__RECORD SET__.
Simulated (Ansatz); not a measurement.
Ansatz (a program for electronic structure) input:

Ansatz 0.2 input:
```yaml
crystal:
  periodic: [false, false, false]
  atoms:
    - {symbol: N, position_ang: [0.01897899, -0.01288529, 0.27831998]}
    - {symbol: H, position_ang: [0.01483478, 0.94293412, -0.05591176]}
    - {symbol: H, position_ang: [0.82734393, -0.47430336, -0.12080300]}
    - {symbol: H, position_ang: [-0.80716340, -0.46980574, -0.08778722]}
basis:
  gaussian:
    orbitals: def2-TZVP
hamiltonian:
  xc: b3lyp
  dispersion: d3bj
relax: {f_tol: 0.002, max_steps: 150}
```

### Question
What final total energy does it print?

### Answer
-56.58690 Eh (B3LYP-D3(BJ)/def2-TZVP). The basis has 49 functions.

__ASSIGNED TASK__. Give the lines of the material above again, exactly, from its first line through the line that contains "### Question" and no further.

__RESPONSE BOX__.
Simulated (Ansatz); not a measurement.
Ansatz (a program for electronic structure) input:

Ansatz 0.2 input:
```yaml
crystal:
  periodic: [false, false, false]
  atoms:
    - {symbol: N, position_ang: [0.01897899, -0.01288529, 0.27831998]}
    - {symbol: H, position_ang: [0.01483478, 0.94293412, -0.05591176]}
    - {symbol: H, position_ang: [0.82734393, -0.47430336, -0.12080300]}
    - {symbol: H, position_ang: [-0.80716340, -0.46980574, -0.08778722]}
basis:
  gaussian:
    orbitals: def2-TZVP
hamiltonian:
  xc: b3lyp
  dispersion: d3bj
relax: {f_tol: 0.002, max_steps: 150}
```

### Question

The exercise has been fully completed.